**DATASET RECORDS:**
==========

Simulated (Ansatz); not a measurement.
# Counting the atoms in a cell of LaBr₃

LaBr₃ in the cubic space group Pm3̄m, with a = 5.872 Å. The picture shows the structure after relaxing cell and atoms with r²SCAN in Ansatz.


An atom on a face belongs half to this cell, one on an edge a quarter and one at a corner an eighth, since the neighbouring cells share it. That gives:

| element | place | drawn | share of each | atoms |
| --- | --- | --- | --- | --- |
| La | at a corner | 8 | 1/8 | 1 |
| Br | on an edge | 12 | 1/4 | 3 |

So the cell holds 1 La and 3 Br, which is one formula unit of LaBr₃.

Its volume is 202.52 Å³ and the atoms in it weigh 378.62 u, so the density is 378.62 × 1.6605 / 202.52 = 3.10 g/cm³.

==========

**BRIEF:** Write out the full listing without altering anything.

**EXERCISE RESPONSE:**
Simulated (Ansatz); not a measurement.
# Counting the atoms in a cell of LaBr₃

LaBr₃ in the cubic space group Pm3̄m, with a = 5.872 Å. The picture shows the structure after relaxing cell and atoms with r²SCAN in Ansatz.


An atom on a face belongs half to this cell, one on an edge a quarter and one at a corner an eighth, since the neighbouring cells share it. That gives:

| element | place | drawn | share of each | atoms |
| --- | --- | --- | --- | --- |
| La | at a corner | 8 | 1/8 | 1 |
| Br | on an edge | 12 | 1/4 | 3 |

So the cell holds 1 La and 3 Br, which is one formula unit of LaBr₃.

Its volume is 202.52 Å³ and the atoms in it weigh 378.62 u, so the density is 378.62 × 1.6605 / 202.52 = 3.10 g/cm³.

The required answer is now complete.